*** Given information ***
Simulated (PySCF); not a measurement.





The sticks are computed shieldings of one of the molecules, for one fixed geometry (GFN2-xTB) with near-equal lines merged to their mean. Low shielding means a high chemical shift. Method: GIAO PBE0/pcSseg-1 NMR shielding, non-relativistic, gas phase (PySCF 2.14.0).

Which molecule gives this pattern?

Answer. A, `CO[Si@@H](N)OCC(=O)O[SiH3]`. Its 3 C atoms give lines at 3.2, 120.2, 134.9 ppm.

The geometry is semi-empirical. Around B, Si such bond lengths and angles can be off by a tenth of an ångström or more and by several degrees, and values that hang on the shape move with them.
***

### Assignment:
What you return must be the entries, given again word for word.

### Your solution:
Simulated (PySCF); not a measurement.





The sticks are computed shieldings of one of the molecules, for one fixed geometry (GFN2-xTB) with near-equal lines merged to their mean. Low shielding means a high chemical shift. Method: GIAO PBE0/pcSseg-1 NMR shielding, non-relativistic, gas phase (PySCF 2.14.0).

Which molecule gives this pattern?

Answer. A, `CO[Si@@H](N)OCC(=O)O[SiH3]`. Its 3 C atoms give lines at 3.2, 120.2, 134.9 ppm.

The geometry is semi-empirical. Around B, Si such bond lengths and angles can be off by a tenth of an ångström or more and by several degrees, and values that hang on the shape move with them.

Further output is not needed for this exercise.